WORK ORDER
A word-for-word transcription of every record is needed.

ENTRIES SUPPLIED
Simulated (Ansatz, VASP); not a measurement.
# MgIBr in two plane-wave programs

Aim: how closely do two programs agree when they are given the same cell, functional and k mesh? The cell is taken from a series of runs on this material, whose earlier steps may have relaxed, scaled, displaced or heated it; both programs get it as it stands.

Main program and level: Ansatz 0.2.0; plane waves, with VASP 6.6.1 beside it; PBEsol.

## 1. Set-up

EXERCISE RESULT
Simulated (Ansatz, VASP); not a measurement.
# MgIBr in two plane-wave programs

Aim: how closely do two programs agree when they are given the same cell, functional and k mesh? The cell is taken from a series of runs on this material, whose earlier steps may have relaxed, scaled, displaced or heated it; both programs get it as it stands.

Main program and level: Ansatz 0.2.0; plane waves, with VASP 6.6.1 beside it; PBEsol.

## 1. Set-up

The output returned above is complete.